» Dataset content
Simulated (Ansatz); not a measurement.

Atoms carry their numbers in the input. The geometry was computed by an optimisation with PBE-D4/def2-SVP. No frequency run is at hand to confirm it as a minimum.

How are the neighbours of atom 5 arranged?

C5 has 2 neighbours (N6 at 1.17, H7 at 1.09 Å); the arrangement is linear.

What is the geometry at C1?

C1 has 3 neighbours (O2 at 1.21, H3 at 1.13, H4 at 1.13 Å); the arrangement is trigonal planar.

» Work order
The lines to copy run from the start of the records above through the line holding "What is the geometry at C1?"; give them exactly, both ends included, and nothing else.

» Exercise response
Simulated (Ansatz); not a measurement.

Atoms carry their numbers in the input. The geometry was computed by an optimisation with PBE-D4/def2-SVP. No frequency run is at hand to confirm it as a minimum.

How are the neighbours of atom 5 arranged?

C5 has 2 neighbours (N6 at 1.17, H7 at 1.09 Å); the arrangement is linear.

What is the geometry at C1?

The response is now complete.